» **Records supplied**
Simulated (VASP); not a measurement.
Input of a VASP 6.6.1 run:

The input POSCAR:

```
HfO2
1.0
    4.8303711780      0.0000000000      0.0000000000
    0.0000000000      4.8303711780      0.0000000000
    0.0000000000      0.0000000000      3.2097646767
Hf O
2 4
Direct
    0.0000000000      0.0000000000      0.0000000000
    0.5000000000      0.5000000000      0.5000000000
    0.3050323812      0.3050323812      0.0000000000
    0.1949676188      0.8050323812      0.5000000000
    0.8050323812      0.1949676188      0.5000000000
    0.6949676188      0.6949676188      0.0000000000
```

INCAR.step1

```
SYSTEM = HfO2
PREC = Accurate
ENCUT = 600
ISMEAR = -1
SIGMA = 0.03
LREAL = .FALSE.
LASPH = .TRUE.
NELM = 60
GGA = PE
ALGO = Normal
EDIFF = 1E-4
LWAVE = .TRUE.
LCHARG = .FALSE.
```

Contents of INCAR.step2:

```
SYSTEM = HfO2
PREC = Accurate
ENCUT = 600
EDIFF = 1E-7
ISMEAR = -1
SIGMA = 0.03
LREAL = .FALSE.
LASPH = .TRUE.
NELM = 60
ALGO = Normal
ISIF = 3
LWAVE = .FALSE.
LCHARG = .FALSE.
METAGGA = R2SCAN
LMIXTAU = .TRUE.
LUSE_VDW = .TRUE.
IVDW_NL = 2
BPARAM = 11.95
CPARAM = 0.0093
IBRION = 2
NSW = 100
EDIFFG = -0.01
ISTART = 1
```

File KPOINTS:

» **Required action**
Repeat every line of the records above exactly.

» **Task solution**
Simulated (VASP); not a measurement.
Input of a VASP 6.6.1 run:

The input POSCAR:

```
HfO2
1.0
    4.8303711780      0.0000000000      0.0000000000
    0.0000000000      4.8303711780      0.0000000000
    0.0000000000      0.0000000000      3.2097646767
Hf O
2 4
Direct
    0.0000000000      0.0000000000      0.0000000000
    0.5000000000      0.5000000000      0.5000000000
    0.3050323812      0.3050323812      0.0000000000
    0.1949676188      0.8050323812      0.5000000000
    0.8050323812      0.1949676188      0.5000000000
    0.6949676188      0.6949676188      0.0000000000
```

INCAR.step1

```
SYSTEM = HfO2
PREC = Accurate
ENCUT = 600
ISMEAR = -1
SIGMA = 0.03
LREAL = .FALSE.
LASPH = .TRUE.
NELM = 60
GGA = PE
ALGO = Normal
EDIFF = 1E-4
LWAVE = .TRUE.
LCHARG = .FALSE.
```

Contents of INCAR.step2:

```
SYSTEM = HfO2
PREC = Accurate
ENCUT = 600
EDIFF = 1E-7
ISMEAR = -1
SIGMA = 0.03
LREAL = .FALSE.
LASPH = .TRUE.
NELM = 60
ALGO = Normal
ISIF = 3
LWAVE = .FALSE.
LCHARG = .FALSE.
METAGGA = R2SCAN
LMIXTAU = .TRUE.
LUSE_VDW = .TRUE.
IVDW_NL = 2
BPARAM = 11.95
CPARAM = 0.0093
IBRION = 2
NSW = 100
EDIFFG = -0.01
ISTART = 1
```

File KPOINTS:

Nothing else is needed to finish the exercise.